REQUIRED ACTION
Given the material below, return only the lines starting at the line with "# Which starts" and ending at the line with "All numbers below", exactly as they appear.

○ ○ ○
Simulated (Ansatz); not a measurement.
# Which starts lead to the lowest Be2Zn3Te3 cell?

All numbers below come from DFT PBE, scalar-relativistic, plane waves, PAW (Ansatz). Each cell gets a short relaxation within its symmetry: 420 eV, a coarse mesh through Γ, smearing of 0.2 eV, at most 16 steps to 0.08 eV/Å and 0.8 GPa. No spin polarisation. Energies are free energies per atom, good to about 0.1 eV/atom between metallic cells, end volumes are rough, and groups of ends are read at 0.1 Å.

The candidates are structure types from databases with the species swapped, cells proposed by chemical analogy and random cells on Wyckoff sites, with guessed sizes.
○ ○ ○

YOUR RESPONSE
# Which starts lead to the lowest Be2Zn3Te3 cell?

All numbers below come from DFT PBE, scalar-relativistic, plane waves, PAW (Ansatz). Each cell gets a short relaxation within its symmetry: 420 eV, a coarse mesh through Γ, smearing of 0.2 eV, at most 16 steps to 0.08 eV/Å and 0.8 GPa. No spin polarisation. Energies are free energies per atom, good to about 0.1 eV/atom between metallic cells, end volumes are rough, and groups of ends are read at 0.1 Å.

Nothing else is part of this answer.